• _Required action_
Only those lines running from the start of the listing below through the line that holds "The bulk energy" are to be written out, exactly and in full.

• _Given entries_
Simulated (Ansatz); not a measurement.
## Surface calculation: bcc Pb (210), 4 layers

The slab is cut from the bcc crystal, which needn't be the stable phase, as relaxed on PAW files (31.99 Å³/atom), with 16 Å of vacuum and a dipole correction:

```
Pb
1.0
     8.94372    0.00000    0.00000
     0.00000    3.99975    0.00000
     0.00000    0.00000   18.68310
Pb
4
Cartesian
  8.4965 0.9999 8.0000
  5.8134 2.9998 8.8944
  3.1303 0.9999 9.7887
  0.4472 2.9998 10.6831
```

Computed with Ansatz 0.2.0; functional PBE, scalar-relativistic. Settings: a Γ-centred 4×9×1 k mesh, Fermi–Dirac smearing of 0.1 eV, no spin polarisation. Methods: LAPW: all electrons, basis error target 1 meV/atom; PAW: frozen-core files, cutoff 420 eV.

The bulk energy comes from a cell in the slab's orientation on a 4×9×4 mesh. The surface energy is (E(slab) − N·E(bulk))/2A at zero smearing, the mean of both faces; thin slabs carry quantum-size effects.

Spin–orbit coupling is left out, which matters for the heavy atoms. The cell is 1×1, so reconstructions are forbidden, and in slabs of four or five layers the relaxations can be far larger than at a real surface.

• _Reply_
Simulated (Ansatz); not a measurement.
## Surface calculation: bcc Pb (210), 4 layers

The slab is cut from the bcc crystal, which needn't be the stable phase, as relaxed on PAW files (31.99 Å³/atom), with 16 Å of vacuum and a dipole correction:

```
Pb
1.0
     8.94372    0.00000    0.00000
     0.00000    3.99975    0.00000
     0.00000    0.00000   18.68310
Pb
4
Cartesian
  8.4965 0.9999 8.0000
  5.8134 2.9998 8.8944
  3.1303 0.9999 9.7887
  0.4472 2.9998 10.6831
```

Computed with Ansatz 0.2.0; functional PBE, scalar-relativistic. Settings: a Γ-centred 4×9×1 k mesh, Fermi–Dirac smearing of 0.1 eV, no spin polarisation. Methods: LAPW: all electrons, basis error target 1 meV/atom; PAW: frozen-core files, cutoff 420 eV.

The bulk energy comes from a cell in the slab's orientation on a 4×9×4 mesh. The surface energy is (E(slab) − N·E(bulk))/2A at zero smearing, the mean of both faces; thin slabs carry quantum-size effects.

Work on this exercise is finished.